▶ MATERIAL PROVIDED

+++++

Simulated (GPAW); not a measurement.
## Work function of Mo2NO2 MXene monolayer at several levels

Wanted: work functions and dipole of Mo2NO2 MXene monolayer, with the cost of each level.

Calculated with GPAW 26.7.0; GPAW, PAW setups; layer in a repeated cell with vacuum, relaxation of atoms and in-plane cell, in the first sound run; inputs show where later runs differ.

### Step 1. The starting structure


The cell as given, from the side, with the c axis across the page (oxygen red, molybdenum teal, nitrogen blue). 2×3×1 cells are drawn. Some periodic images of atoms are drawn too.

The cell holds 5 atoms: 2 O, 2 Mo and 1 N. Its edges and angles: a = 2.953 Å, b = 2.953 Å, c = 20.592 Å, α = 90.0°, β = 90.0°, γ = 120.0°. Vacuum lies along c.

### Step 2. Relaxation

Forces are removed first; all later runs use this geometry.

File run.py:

+++++

▶ WORK TASK
Set the listing down again in full, exactly as it was given.

▶ ANSWER BOX
Simulated (GPAW); not a measurement.
## Work function of Mo2NO2 MXene monolayer at several levels

Wanted: work functions and dipole of Mo2NO2 MXene monolayer, with the cost of each level.

Calculated with GPAW 26.7.0; GPAW, PAW setups; layer in a repeated cell with vacuum, relaxation of atoms and in-plane cell, in the first sound run; inputs show where later runs differ.

### Step 1. The starting structure


The cell as given, from the side, with the c axis across the page (oxygen red, molybdenum teal, nitrogen blue). 2×3×1 cells are drawn. Some periodic images of atoms are drawn too.

The cell holds 5 atoms: 2 O, 2 Mo and 1 N. Its edges and angles: a = 2.953 Å, b = 2.953 Å, c = 20.592 Å, α = 90.0°, β = 90.0°, γ = 120.0°. Vacuum lies along c.

### Step 2. Relaxation

Forces are removed first; all later runs use this geometry.

File run.py:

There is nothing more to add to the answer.